### [REQUIRED ACTION]
The lines from the start of the listing through the line containing "Born–Oppenheimer molecular dynamics" should be printed exactly, and no other lines should be printed.

### [SUPPLIED DATA]
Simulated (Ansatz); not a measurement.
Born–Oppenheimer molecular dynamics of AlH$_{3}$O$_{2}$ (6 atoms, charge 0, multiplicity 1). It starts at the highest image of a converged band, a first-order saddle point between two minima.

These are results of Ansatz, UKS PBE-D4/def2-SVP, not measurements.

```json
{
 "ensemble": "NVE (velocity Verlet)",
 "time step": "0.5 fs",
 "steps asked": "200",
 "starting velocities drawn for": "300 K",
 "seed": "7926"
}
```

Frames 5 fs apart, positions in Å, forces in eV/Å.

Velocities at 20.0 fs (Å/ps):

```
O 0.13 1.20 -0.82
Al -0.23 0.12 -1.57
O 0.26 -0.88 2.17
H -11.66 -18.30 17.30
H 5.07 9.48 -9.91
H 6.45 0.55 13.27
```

### [EXERCISE ANSWER]
Simulated (Ansatz); not a measurement.
Born–Oppenheimer molecular dynamics of AlH$_{3}$O$_{2}$ (6 atoms, charge 0, multiplicity 1). It starts at the highest image of a converged band, a first-order saddle point between two minima.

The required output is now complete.